·····
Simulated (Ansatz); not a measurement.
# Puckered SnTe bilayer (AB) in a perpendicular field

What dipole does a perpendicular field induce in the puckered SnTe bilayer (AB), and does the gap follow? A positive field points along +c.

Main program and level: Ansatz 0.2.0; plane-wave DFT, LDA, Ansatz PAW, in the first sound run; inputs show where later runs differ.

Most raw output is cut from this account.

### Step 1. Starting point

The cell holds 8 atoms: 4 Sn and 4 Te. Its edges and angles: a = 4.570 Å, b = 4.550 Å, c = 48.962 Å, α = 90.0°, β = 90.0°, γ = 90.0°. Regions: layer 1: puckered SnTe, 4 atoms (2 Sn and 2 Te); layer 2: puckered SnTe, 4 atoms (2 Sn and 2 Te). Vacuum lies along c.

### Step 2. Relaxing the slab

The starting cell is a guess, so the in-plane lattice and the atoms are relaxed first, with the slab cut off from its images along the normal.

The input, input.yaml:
·····

## Work task
In the entries above, restate word for word the lines between the one holding "The cell holds" and the one holding "### Step 2. Relaxing the slab", inclusive, and nothing besides.

## Written response
The cell holds 8 atoms: 4 Sn and 4 Te. Its edges and angles: a = 4.570 Å, b = 4.550 Å, c = 48.962 Å, α = 90.0°, β = 90.0°, γ = 90.0°. Regions: layer 1: puckered SnTe, 4 atoms (2 Sn and 2 Te); layer 2: puckered SnTe, 4 atoms (2 Sn and 2 Te). Vacuum lies along c.

### Step 2. Relaxing the slab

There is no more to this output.